RAW DATA:
#####

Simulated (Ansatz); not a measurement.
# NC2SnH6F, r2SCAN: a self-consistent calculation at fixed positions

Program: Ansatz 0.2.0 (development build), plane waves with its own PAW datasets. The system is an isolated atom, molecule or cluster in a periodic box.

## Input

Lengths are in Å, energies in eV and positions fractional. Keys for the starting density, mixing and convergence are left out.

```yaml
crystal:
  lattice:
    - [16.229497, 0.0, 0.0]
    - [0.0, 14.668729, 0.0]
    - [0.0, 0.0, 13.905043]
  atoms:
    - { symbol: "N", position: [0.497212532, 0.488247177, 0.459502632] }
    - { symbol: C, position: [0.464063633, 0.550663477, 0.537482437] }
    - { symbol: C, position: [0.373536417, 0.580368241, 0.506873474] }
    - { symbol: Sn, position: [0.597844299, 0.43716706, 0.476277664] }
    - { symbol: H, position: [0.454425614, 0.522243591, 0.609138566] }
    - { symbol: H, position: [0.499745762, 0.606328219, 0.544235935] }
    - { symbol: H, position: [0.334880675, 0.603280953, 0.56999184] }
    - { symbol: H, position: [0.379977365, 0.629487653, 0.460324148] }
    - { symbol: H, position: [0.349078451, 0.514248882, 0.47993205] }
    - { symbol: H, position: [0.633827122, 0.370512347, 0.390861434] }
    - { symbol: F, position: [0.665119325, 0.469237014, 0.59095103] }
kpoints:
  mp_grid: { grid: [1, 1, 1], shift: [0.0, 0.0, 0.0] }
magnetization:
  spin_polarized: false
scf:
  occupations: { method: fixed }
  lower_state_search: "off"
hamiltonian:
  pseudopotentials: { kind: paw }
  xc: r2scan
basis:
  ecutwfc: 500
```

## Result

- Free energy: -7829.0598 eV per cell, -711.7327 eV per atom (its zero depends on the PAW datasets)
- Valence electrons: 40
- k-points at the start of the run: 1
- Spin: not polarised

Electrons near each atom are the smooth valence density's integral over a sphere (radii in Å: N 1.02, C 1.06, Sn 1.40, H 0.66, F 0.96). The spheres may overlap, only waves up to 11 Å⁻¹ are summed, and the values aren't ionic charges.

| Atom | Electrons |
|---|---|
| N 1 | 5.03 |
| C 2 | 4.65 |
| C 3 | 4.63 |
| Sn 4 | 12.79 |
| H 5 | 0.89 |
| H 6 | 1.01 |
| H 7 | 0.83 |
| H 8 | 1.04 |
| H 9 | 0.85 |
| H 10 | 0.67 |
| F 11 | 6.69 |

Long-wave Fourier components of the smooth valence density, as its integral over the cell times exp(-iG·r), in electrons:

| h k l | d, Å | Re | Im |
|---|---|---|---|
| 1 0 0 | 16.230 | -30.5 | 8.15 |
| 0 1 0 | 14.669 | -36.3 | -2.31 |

#####

TASK ITEM:
Scan the records above for the lines holding "Atom | Electrons |" and "-30.5 | 8.15 |". Transcribe those two and every line between them word for word, and no others.

EXERCISE OUTPUT:
| Atom | Electrons |
|---|---|
| N 1 | 5.03 |
| C 2 | 4.65 |
| C 3 | 4.63 |
| Sn 4 | 12.79 |
| H 5 | 0.89 |
| H 6 | 1.01 |
| H 7 | 0.83 |
| H 8 | 1.04 |
| H 9 | 0.85 |
| H 10 | 0.67 |
| F 11 | 6.69 |

Long-wave Fourier components of the smooth valence density, as its integral over the cell times exp(-iG·r), in electrons:

| h k l | d, Å | Re | Im |
|---|---|---|---|
| 1 0 0 | 16.230 | -30.5 | 8.15 |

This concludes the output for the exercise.